Records supplied:
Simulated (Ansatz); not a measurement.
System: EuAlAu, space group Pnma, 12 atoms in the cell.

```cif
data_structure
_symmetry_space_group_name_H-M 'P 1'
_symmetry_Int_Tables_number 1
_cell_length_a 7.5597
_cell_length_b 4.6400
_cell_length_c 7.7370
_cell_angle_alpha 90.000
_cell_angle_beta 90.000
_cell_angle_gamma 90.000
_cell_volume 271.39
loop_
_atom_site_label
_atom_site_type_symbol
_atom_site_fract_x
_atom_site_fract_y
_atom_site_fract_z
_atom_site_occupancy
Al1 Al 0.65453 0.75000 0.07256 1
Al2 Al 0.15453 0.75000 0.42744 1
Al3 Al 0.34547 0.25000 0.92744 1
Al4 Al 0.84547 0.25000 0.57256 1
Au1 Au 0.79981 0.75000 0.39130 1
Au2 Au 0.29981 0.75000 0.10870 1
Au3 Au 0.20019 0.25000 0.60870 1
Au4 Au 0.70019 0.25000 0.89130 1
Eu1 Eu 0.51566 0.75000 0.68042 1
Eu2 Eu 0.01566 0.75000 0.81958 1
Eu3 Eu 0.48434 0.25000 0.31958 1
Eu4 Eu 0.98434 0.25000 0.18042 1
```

Exercise:
Set the records above down again, exactly as they read.

Your solution:
Simulated (Ansatz); not a measurement.
System: EuAlAu, space group Pnma, 12 atoms in the cell.

```cif
data_structure
_symmetry_space_group_name_H-M 'P 1'
_symmetry_Int_Tables_number 1
_cell_length_a 7.5597
_cell_length_b 4.6400
_cell_length_c 7.7370
_cell_angle_alpha 90.000
_cell_angle_beta 90.000
_cell_angle_gamma 90.000
_cell_volume 271.39
loop_
_atom_site_label
_atom_site_type_symbol
_atom_site_fract_x
_atom_site_fract_y
_atom_site_fract_z
_atom_site_occupancy
Al1 Al 0.65453 0.75000 0.07256 1
Al2 Al 0.15453 0.75000 0.42744 1
Al3 Al 0.34547 0.25000 0.92744 1
Al4 Al 0.84547 0.25000 0.57256 1
Au1 Au 0.79981 0.75000 0.39130 1
Au2 Au 0.29981 0.75000 0.10870 1
Au3 Au 0.20019 0.25000 0.60870 1
Au4 Au 0.70019 0.25000 0.89130 1
Eu1 Eu 0.51566 0.75000 0.68042 1
Eu2 Eu 0.01566 0.75000 0.81958 1
Eu3 Eu 0.48434 0.25000 0.31958 1
Eu4 Eu 0.98434 0.25000 0.18042 1
```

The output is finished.